Supplied records:
::::::::::
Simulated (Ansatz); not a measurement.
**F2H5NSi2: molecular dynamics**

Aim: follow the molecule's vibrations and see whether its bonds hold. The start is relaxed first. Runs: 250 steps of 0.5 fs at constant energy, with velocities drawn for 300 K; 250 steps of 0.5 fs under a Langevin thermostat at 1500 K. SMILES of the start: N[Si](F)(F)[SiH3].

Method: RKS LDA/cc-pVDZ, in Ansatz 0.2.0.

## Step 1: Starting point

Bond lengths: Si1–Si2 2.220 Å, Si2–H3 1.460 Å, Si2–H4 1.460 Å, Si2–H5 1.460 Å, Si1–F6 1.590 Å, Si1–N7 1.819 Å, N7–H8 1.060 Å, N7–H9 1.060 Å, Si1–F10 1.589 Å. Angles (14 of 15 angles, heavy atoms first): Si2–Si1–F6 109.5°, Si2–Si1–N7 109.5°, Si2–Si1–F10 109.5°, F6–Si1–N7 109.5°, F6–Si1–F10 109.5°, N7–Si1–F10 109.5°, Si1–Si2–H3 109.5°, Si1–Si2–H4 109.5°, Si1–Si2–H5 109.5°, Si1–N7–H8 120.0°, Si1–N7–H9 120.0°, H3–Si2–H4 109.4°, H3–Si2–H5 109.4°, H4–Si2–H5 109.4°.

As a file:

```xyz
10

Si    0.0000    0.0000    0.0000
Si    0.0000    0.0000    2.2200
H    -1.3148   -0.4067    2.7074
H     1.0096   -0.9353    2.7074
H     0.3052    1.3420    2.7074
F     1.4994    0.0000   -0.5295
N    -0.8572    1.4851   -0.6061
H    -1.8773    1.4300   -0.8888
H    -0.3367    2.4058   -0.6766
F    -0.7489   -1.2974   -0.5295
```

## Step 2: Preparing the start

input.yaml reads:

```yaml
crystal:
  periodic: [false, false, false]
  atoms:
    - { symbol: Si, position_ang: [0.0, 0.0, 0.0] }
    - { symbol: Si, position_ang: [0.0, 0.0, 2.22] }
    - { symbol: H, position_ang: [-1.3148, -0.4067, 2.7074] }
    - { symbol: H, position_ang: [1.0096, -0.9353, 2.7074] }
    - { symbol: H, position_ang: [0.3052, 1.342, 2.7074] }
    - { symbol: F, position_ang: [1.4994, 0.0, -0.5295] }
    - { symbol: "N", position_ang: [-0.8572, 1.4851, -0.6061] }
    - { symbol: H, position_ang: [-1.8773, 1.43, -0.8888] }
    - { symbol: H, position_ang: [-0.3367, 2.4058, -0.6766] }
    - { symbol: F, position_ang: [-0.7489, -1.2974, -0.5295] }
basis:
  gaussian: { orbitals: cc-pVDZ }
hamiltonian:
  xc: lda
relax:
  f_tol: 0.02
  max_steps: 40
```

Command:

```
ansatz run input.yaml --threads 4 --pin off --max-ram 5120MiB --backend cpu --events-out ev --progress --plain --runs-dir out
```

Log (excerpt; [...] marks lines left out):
::::::::::

Work item:
When the line containing "## Step 1: Starting point" is reached, include it and stop. Until then, output each line of the entries exactly as given, starting from the first.

Reply:
Simulated (Ansatz); not a measurement.
**F2H5NSi2: molecular dynamics**

Aim: follow the molecule's vibrations and see whether its bonds hold. The start is relaxed first. Runs: 250 steps of 0.5 fs at constant energy, with velocities drawn for 300 K; 250 steps of 0.5 fs under a Langevin thermostat at 1500 K. SMILES of the start: N[Si](F)(F)[SiH3].

Method: RKS LDA/cc-pVDZ, in Ansatz 0.2.0.

## Step 1: Starting point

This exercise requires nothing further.